▸ DATASET:
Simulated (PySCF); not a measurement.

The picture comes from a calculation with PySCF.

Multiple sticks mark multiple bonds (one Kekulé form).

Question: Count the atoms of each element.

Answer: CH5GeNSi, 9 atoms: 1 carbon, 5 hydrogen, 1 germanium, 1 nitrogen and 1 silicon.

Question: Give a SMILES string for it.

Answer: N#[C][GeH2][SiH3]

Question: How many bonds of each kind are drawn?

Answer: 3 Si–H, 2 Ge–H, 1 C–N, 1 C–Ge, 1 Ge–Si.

▸ REQUIRED ACTION: For this task, write out exactly the lines of the entries above, starting at the line with "Question: Give a SMILES string for it." and ending at the line with "Question: How many", both included, and no others.

▸ RESPONSE BOX:
Question: Give a SMILES string for it.

Answer: N#[C][GeH2][SiH3]

Question: How many bonds of each kind are drawn?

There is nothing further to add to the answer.